:: EXERCISE ::
All that should be output is the block of lines below from the line with "(D) pressure 30 GPa" to the line with "Result: A, pressure", both included, exactly as written.

:: ENTRIES SHOWN ::
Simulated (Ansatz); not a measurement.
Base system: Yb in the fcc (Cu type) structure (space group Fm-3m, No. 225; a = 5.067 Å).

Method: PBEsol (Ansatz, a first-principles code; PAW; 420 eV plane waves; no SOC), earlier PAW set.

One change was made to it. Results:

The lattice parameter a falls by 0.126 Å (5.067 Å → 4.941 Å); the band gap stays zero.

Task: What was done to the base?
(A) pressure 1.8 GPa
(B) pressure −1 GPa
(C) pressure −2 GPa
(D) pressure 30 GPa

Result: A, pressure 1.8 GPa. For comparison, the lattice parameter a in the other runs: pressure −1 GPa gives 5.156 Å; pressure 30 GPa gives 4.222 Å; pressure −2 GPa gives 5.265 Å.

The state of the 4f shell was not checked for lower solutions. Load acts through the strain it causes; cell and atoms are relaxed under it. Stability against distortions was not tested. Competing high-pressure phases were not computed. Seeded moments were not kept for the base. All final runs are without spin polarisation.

:: YOUR SOLUTION ::
(D) pressure 30 GPa

Result: A, pressure 1.8 GPa. For comparison, the lattice parameter a in the other runs: pressure −1 GPa gives 5.156 Å; pressure 30 GPa gives 4.222 Å; pressure −2 GPa gives 5.265 Å.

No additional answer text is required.